■ Listed entries:
────────────────────────────────────────

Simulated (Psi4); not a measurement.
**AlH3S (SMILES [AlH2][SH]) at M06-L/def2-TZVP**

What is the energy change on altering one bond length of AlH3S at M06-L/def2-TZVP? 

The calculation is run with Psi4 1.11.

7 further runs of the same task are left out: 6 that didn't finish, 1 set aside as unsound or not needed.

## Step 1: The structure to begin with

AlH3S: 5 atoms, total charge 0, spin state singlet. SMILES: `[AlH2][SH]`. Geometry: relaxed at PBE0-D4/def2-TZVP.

────────────────────────────────────────

■ Work request: Every entry should be output again exactly as written.

■ Task response:
Simulated (Psi4); not a measurement.
**AlH3S (SMILES [AlH2][SH]) at M06-L/def2-TZVP**

What is the energy change on altering one bond length of AlH3S at M06-L/def2-TZVP? 

The calculation is run with Psi4 1.11.

7 further runs of the same task are left out: 6 that didn't finish, 1 set aside as unsound or not needed.

## Step 1: The structure to begin with

AlH3S: 5 atoms, total charge 0, spin state singlet. SMILES: `[AlH2][SH]`. Geometry: relaxed at PBE0-D4/def2-TZVP.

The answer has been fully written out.